** Opening GIVEN ENTRIES block **
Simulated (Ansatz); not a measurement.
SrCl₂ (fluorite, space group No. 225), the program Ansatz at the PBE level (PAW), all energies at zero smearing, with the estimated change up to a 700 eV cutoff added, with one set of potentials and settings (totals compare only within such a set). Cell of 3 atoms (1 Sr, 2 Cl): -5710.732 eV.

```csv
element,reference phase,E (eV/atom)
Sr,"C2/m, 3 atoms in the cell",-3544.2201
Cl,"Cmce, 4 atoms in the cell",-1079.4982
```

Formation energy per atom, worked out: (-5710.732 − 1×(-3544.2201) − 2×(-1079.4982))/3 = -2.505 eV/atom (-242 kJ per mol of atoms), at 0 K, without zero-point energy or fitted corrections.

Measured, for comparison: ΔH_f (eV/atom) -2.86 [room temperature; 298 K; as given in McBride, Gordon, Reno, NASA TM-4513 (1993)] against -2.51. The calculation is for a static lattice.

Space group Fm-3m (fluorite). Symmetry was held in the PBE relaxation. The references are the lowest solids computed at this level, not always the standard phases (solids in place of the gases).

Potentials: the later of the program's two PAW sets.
** Closing GIVEN ENTRIES block **

[REQUIREMENT]: Beginning with the very first line of the material, please return exactly each line down to and including the one with "Measured, for comparison: ΔH_f".

[YOUR SOLUTION]:
Simulated (Ansatz); not a measurement.
SrCl₂ (fluorite, space group No. 225), the program Ansatz at the PBE level (PAW), all energies at zero smearing, with the estimated change up to a 700 eV cutoff added, with one set of potentials and settings (totals compare only within such a set). Cell of 3 atoms (1 Sr, 2 Cl): -5710.732 eV.

```csv
element,reference phase,E (eV/atom)
Sr,"C2/m, 3 atoms in the cell",-3544.2201
Cl,"Cmce, 4 atoms in the cell",-1079.4982
```

Formation energy per atom, worked out: (-5710.732 − 1×(-3544.2201) − 2×(-1079.4982))/3 = -2.505 eV/atom (-242 kJ per mol of atoms), at 0 K, without zero-point energy or fitted corrections.

Measured, for comparison: ΔH_f (eV/atom) -2.86 [room temperature; 298 K; as given in McBride, Gordon, Reno, NASA TM-4513 (1993)] against -2.51. The calculation is for a static lattice.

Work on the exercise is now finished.